### [Required action]
Beginning with the opening line, restate the following material exactly, up through the line that contains "Geometry: optimised at".

### [Dataset extract]

=-=-=-=-=

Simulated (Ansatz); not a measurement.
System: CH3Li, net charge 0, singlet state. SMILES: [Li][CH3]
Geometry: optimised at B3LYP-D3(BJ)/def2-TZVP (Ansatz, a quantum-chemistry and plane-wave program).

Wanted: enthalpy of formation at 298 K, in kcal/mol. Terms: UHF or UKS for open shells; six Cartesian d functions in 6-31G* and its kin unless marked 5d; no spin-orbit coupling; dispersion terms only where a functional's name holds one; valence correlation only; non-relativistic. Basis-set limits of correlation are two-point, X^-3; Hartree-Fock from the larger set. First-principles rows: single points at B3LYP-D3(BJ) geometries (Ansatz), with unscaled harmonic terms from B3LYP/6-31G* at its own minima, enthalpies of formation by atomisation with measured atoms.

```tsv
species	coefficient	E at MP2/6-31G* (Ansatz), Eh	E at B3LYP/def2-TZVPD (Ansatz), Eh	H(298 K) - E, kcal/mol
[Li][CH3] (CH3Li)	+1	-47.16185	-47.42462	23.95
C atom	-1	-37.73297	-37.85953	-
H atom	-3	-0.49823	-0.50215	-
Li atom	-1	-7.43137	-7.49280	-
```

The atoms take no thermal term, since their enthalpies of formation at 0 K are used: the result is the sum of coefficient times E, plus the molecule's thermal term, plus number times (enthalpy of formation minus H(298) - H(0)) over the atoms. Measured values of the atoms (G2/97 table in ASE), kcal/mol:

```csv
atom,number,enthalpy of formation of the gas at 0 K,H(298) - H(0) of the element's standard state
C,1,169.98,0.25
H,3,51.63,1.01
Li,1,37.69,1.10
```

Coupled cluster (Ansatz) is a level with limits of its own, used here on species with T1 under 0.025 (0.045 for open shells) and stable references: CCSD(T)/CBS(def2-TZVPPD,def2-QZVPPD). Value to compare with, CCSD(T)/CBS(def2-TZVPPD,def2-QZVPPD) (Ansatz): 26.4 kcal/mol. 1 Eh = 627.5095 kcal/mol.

=-=-=-=-=

### [Task output]
Simulated (Ansatz); not a measurement.
System: CH3Li, net charge 0, singlet state. SMILES: [Li][CH3]
Geometry: optimised at B3LYP-D3(BJ)/def2-TZVP (Ansatz, a quantum-chemistry and plane-wave program).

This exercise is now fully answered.